> **Activity**:
Restate the entries word for word, leaving nothing out.

> **Records provided**:
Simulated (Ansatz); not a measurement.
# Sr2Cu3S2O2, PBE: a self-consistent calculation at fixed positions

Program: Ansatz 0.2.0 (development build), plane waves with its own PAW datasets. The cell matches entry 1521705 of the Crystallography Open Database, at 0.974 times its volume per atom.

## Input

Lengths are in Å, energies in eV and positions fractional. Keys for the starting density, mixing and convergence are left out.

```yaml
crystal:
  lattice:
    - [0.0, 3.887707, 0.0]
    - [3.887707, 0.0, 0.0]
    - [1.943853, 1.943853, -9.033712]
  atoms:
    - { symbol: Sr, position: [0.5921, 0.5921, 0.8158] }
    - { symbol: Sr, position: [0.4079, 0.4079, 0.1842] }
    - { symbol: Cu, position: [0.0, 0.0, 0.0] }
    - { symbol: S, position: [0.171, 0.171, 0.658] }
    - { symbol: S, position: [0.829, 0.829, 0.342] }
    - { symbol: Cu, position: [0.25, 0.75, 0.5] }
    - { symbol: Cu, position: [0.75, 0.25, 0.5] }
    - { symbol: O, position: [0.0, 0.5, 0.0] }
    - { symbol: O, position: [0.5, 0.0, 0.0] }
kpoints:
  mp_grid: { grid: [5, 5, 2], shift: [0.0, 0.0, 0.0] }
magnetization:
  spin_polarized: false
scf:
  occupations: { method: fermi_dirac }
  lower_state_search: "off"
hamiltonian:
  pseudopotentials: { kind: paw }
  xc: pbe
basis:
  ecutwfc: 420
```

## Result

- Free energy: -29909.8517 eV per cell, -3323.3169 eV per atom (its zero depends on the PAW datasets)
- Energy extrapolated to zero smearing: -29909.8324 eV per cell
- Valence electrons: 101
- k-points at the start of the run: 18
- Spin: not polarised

> **Your response**:
Simulated (Ansatz); not a measurement.
# Sr2Cu3S2O2, PBE: a self-consistent calculation at fixed positions

Program: Ansatz 0.2.0 (development build), plane waves with its own PAW datasets. The cell matches entry 1521705 of the Crystallography Open Database, at 0.974 times its volume per atom.

## Input

Lengths are in Å, energies in eV and positions fractional. Keys for the starting density, mixing and convergence are left out.

```yaml
crystal:
  lattice:
    - [0.0, 3.887707, 0.0]
    - [3.887707, 0.0, 0.0]
    - [1.943853, 1.943853, -9.033712]
  atoms:
    - { symbol: Sr, position: [0.5921, 0.5921, 0.8158] }
    - { symbol: Sr, position: [0.4079, 0.4079, 0.1842] }
    - { symbol: Cu, position: [0.0, 0.0, 0.0] }
    - { symbol: S, position: [0.171, 0.171, 0.658] }
    - { symbol: S, position: [0.829, 0.829, 0.342] }
    - { symbol: Cu, position: [0.25, 0.75, 0.5] }
    - { symbol: Cu, position: [0.75, 0.25, 0.5] }
    - { symbol: O, position: [0.0, 0.5, 0.0] }
    - { symbol: O, position: [0.5, 0.0, 0.0] }
kpoints:
  mp_grid: { grid: [5, 5, 2], shift: [0.0, 0.0, 0.0] }
magnetization:
  spin_polarized: false
scf:
  occupations: { method: fermi_dirac }
  lower_state_search: "off"
hamiltonian:
  pseudopotentials: { kind: paw }
  xc: pbe
basis:
  ecutwfc: 420
```

## Result

- Free energy: -29909.8517 eV per cell, -3323.3169 eV per atom (its zero depends on the PAW datasets)
- Energy extrapolated to zero smearing: -29909.8324 eV per cell
- Valence electrons: 101
- k-points at the start of the run: 18
- Spin: not polarised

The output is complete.